BRIEF:
What follows is a block of records; restate each one word for word.

[[ GIVEN DATA open ]]

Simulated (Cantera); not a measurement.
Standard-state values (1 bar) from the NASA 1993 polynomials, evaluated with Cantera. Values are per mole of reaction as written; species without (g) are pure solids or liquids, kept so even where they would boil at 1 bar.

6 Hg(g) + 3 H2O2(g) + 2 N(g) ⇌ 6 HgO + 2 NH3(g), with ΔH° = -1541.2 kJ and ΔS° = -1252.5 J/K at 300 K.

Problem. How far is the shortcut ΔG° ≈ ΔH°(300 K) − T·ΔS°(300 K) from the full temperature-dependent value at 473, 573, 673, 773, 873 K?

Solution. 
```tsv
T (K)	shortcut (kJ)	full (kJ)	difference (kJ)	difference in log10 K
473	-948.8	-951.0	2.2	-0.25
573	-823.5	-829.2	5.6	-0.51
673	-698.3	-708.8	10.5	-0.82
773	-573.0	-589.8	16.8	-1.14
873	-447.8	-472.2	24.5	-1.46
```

[[ GIVEN DATA closed ]]

WRITTEN REPLY:
Simulated (Cantera); not a measurement.
Standard-state values (1 bar) from the NASA 1993 polynomials, evaluated with Cantera. Values are per mole of reaction as written; species without (g) are pure solids or liquids, kept so even where they would boil at 1 bar.

6 Hg(g) + 3 H2O2(g) + 2 N(g) ⇌ 6 HgO + 2 NH3(g), with ΔH° = -1541.2 kJ and ΔS° = -1252.5 J/K at 300 K.

Problem. How far is the shortcut ΔG° ≈ ΔH°(300 K) − T·ΔS°(300 K) from the full temperature-dependent value at 473, 573, 673, 773, 873 K?

Solution. 
```tsv
T (K)	shortcut (kJ)	full (kJ)	difference (kJ)	difference in log10 K
473	-948.8	-951.0	2.2	-0.25
573	-823.5	-829.2	5.6	-0.51
673	-698.3	-708.8	10.5	-0.82
773	-573.0	-589.8	16.8	-1.14
873	-447.8	-472.2	24.5	-1.46
```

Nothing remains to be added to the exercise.